Information shown
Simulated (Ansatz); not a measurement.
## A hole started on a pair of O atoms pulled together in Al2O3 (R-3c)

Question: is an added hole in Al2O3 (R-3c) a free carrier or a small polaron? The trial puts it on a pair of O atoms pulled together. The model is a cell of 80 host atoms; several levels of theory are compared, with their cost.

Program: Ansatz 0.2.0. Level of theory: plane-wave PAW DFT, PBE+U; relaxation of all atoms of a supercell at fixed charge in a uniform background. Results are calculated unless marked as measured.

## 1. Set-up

Assignment
The response must consist solely of the lines from the top of the records through the line holding "Program: Ansatz 0.2.0.", copied word for word.

Answer area
Simulated (Ansatz); not a measurement.
## A hole started on a pair of O atoms pulled together in Al2O3 (R-3c)

Question: is an added hole in Al2O3 (R-3c) a free carrier or a small polaron? The trial puts it on a pair of O atoms pulled together. The model is a cell of 80 host atoms; several levels of theory are compared, with their cost.

Program: Ansatz 0.2.0. Level of theory: plane-wave PAW DFT, PBE+U; relaxation of all atoms of a supercell at fixed charge in a uniform background. Results are calculated unless marked as measured.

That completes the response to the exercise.